Brief = An identical transcription of the records is required.

Stored data =
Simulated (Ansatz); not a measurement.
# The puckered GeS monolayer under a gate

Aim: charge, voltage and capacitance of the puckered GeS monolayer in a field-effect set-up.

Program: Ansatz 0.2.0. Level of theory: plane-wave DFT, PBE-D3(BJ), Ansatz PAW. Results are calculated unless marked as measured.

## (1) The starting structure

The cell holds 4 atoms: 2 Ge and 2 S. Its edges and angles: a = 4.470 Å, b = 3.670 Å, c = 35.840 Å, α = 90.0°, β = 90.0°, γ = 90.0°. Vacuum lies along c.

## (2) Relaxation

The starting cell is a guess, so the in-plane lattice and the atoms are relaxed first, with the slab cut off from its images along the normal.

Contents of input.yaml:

Problem solution =
Simulated (Ansatz); not a measurement.
# The puckered GeS monolayer under a gate

Aim: charge, voltage and capacitance of the puckered GeS monolayer in a field-effect set-up.

Program: Ansatz 0.2.0. Level of theory: plane-wave DFT, PBE-D3(BJ), Ansatz PAW. Results are calculated unless marked as measured.

## (1) The starting structure

The cell holds 4 atoms: 2 Ge and 2 S. Its edges and angles: a = 4.470 Å, b = 3.670 Å, c = 35.840 Å, α = 90.0°, β = 90.0°, γ = 90.0°. Vacuum lies along c.

## (2) Relaxation

The starting cell is a guess, so the in-plane lattice and the atoms are relaxed first, with the slab cut off from its images along the normal.

Contents of input.yaml:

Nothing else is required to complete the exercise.